Data extract
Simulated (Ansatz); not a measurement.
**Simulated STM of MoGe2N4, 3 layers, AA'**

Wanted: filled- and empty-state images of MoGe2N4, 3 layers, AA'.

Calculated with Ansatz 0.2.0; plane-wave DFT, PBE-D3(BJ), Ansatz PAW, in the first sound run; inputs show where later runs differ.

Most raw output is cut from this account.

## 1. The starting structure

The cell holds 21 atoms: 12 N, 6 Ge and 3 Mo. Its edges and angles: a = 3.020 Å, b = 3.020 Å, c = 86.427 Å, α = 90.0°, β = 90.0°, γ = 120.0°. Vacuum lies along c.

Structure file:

Requirement
Reproduce the records above exactly, from the first line to the line that holds "## 1. The starting structure", inclusive, and omit everything after it.

Answer section
Simulated (Ansatz); not a measurement.
**Simulated STM of MoGe2N4, 3 layers, AA'**

Wanted: filled- and empty-state images of MoGe2N4, 3 layers, AA'.

Calculated with Ansatz 0.2.0; plane-wave DFT, PBE-D3(BJ), Ansatz PAW, in the first sound run; inputs show where later runs differ.

Most raw output is cut from this account.

## 1. The starting structure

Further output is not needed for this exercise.